Brief: Output nothing but the lines from the first line of the entries to the line with "Lengths are in", inclusive, exactly as they read.

====== Provided data ======

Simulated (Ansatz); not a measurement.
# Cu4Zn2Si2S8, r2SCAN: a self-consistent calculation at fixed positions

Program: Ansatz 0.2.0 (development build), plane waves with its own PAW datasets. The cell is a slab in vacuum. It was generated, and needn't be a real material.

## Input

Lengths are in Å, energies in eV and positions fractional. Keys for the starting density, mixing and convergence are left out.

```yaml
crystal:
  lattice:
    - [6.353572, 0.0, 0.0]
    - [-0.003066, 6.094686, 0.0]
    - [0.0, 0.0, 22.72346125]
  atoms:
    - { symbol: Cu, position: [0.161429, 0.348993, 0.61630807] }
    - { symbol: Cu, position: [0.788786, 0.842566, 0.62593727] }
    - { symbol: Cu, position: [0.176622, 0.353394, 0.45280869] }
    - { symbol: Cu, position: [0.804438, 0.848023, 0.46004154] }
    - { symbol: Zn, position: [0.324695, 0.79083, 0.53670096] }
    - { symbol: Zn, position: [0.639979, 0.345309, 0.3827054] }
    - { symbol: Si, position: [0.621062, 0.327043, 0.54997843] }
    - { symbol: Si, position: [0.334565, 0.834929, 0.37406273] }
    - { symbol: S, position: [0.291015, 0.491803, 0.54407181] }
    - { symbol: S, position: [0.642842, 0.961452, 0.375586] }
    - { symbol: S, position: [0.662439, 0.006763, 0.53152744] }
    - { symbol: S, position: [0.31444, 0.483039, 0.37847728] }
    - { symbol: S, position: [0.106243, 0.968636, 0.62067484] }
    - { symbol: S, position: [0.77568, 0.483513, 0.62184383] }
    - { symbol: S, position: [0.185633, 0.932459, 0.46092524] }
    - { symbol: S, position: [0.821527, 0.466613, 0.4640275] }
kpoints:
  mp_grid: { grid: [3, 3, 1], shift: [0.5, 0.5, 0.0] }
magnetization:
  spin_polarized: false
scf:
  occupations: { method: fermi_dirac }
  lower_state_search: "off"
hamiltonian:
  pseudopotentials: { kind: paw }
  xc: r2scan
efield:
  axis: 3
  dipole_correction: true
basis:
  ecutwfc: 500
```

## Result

======

Result:
Simulated (Ansatz); not a measurement.
# Cu4Zn2Si2S8, r2SCAN: a self-consistent calculation at fixed positions

Program: Ansatz 0.2.0 (development build), plane waves with its own PAW datasets. The cell is a slab in vacuum. It was generated, and needn't be a real material.

## Input

Lengths are in Å, energies in eV and positions fractional. Keys for the starting density, mixing and convergence are left out.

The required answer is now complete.